Work instruction ->
Print the listing exactly, but only as far as the line containing "12.2 GPa and 0.09 eV/Å.". The first line and that line are both included.

Material shown ->
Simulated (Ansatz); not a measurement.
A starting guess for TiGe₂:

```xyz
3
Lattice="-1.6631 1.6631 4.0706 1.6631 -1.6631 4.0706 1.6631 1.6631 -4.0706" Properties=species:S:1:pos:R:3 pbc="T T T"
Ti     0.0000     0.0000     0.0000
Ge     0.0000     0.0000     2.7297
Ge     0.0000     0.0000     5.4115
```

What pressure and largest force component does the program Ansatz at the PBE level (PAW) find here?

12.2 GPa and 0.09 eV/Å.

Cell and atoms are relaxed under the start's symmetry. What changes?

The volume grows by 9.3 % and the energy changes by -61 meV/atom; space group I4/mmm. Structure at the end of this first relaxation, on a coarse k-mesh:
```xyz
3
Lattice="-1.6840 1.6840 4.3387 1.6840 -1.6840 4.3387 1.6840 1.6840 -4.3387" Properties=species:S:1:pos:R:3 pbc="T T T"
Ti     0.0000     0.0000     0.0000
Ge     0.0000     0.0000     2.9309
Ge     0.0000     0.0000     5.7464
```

Task output ->
Simulated (Ansatz); not a measurement.
A starting guess for TiGe₂:

```xyz
3
Lattice="-1.6631 1.6631 4.0706 1.6631 -1.6631 4.0706 1.6631 1.6631 -4.0706" Properties=species:S:1:pos:R:3 pbc="T T T"
Ti     0.0000     0.0000     0.0000
Ge     0.0000     0.0000     2.7297
Ge     0.0000     0.0000     5.4115
```

What pressure and largest force component does the program Ansatz at the PBE level (PAW) find here?

12.2 GPa and 0.09 eV/Å.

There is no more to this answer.